## Source information
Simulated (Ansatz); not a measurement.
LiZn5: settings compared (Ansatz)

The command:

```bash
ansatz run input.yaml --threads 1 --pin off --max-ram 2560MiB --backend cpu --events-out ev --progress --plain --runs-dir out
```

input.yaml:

## Work order
Write each line of the data down again exactly as it reads.

## Written reply
Simulated (Ansatz); not a measurement.
LiZn5: settings compared (Ansatz)

The command:

```bash
ansatz run input.yaml --threads 1 --pin off --max-ram 2560MiB --backend cpu --events-out ev --progress --plain --runs-dir out
```

input.yaml:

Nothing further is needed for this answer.